> [Data for review]:
☆ ☆ ☆

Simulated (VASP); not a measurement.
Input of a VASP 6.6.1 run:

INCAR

☆ ☆ ☆

> [Action item]:
Could you output every entry from the listing above without altering a word?

> [Written solution]:
Simulated (VASP); not a measurement.
Input of a VASP 6.6.1 run:

INCAR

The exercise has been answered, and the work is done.